** Input data follows **

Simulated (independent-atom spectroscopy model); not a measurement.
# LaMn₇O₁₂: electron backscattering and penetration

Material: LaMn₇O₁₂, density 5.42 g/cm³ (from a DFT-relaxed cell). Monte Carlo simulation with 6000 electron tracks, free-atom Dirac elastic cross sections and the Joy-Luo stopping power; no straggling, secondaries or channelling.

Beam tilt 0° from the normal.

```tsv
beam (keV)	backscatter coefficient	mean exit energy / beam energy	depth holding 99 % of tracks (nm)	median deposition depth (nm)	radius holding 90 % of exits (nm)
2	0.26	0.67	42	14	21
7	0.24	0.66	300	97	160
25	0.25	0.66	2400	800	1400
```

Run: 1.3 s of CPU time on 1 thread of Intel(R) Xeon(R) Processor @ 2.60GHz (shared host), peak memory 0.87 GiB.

** End of Input data **

### Assigned task:
Reproduce all entries exactly, leaving each one whole.

### Result:
Simulated (independent-atom spectroscopy model); not a measurement.
# LaMn₇O₁₂: electron backscattering and penetration

Material: LaMn₇O₁₂, density 5.42 g/cm³ (from a DFT-relaxed cell). Monte Carlo simulation with 6000 electron tracks, free-atom Dirac elastic cross sections and the Joy-Luo stopping power; no straggling, secondaries or channelling.

Beam tilt 0° from the normal.

```tsv
beam (keV)	backscatter coefficient	mean exit energy / beam energy	depth holding 99 % of tracks (nm)	median deposition depth (nm)	radius holding 90 % of exits (nm)
2	0.26	0.67	42	14	21
7	0.24	0.66	300	97	160
25	0.25	0.66	2400	800	1400
```

Run: 1.3 s of CPU time on 1 thread of Intel(R) Xeon(R) Processor @ 2.60GHz (shared host), peak memory 0.87 GiB.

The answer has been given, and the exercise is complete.